# [Recorded information]
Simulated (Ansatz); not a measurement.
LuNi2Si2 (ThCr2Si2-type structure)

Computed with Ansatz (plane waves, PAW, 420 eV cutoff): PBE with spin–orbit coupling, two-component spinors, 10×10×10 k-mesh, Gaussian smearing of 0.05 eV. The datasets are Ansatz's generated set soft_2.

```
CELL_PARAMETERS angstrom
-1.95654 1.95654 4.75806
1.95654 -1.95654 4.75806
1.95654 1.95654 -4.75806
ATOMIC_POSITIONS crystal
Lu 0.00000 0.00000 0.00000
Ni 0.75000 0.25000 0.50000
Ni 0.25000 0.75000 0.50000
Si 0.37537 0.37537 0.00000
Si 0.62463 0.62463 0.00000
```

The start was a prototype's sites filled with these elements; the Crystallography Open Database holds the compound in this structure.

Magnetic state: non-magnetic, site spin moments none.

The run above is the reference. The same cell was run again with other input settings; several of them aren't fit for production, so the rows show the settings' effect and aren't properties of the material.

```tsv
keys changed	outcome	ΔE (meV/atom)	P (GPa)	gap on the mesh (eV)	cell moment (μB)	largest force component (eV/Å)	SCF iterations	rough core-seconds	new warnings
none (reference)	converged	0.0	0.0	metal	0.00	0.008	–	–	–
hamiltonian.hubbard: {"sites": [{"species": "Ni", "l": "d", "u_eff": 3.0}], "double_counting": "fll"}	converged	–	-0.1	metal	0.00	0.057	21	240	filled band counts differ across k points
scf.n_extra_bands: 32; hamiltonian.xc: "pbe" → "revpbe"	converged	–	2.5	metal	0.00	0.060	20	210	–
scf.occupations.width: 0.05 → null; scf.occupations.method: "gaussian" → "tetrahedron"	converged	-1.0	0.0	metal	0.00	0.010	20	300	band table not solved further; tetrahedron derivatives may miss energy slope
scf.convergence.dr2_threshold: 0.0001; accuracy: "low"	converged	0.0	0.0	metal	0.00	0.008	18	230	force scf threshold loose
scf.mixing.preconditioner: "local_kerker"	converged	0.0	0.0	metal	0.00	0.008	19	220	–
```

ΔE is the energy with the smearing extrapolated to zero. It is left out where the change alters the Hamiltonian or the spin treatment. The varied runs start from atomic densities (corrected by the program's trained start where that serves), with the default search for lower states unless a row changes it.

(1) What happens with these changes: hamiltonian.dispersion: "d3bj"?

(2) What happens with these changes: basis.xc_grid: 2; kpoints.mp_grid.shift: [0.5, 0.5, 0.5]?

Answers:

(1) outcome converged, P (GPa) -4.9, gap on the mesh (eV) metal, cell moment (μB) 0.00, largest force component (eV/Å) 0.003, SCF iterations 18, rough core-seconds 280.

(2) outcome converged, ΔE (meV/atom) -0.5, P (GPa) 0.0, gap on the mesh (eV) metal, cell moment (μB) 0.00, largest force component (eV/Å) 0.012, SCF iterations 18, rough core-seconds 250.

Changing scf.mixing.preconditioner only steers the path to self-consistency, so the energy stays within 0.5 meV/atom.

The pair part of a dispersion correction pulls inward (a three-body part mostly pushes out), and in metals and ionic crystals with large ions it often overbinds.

# [Work order]
All lines from the beginning of the material above through the one with "Magnetic state: non-magnetic, site" need to be returned exactly; please return those and only those.

# [Response box]
Simulated (Ansatz); not a measurement.
LuNi2Si2 (ThCr2Si2-type structure)

Computed with Ansatz (plane waves, PAW, 420 eV cutoff): PBE with spin–orbit coupling, two-component spinors, 10×10×10 k-mesh, Gaussian smearing of 0.05 eV. The datasets are Ansatz's generated set soft_2.

```
CELL_PARAMETERS angstrom
-1.95654 1.95654 4.75806
1.95654 -1.95654 4.75806
1.95654 1.95654 -4.75806
ATOMIC_POSITIONS crystal
Lu 0.00000 0.00000 0.00000
Ni 0.75000 0.25000 0.50000
Ni 0.25000 0.75000 0.50000
Si 0.37537 0.37537 0.00000
Si 0.62463 0.62463 0.00000
```

The start was a prototype's sites filled with these elements; the Crystallography Open Database holds the compound in this structure.

Magnetic state: non-magnetic, site spin moments none.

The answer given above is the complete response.